_EXERCISE_
The material below contains a line with "Quantum ESPRESSO and" and a line with "Wannier90 first disentangles". Copy exactly those two lines and all lines between them.

_GIVEN RECORDS_
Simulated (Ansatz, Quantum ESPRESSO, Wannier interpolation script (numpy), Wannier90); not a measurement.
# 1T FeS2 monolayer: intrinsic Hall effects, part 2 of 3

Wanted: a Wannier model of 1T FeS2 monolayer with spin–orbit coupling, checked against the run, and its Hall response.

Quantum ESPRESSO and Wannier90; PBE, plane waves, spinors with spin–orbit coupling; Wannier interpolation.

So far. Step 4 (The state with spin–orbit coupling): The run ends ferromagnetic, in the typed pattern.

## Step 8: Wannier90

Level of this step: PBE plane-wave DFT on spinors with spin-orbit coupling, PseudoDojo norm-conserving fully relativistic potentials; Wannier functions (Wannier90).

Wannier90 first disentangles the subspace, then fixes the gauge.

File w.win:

_ANSWER SECTION_
Quantum ESPRESSO and Wannier90; PBE, plane waves, spinors with spin–orbit coupling; Wannier interpolation.

So far. Step 4 (The state with spin–orbit coupling): The run ends ferromagnetic, in the typed pattern.

## Step 8: Wannier90

Level of this step: PBE plane-wave DFT on spinors with spin-orbit coupling, PseudoDojo norm-conserving fully relativistic potentials; Wannier functions (Wannier90).

Wannier90 first disentangles the subspace, then fixes the gauge.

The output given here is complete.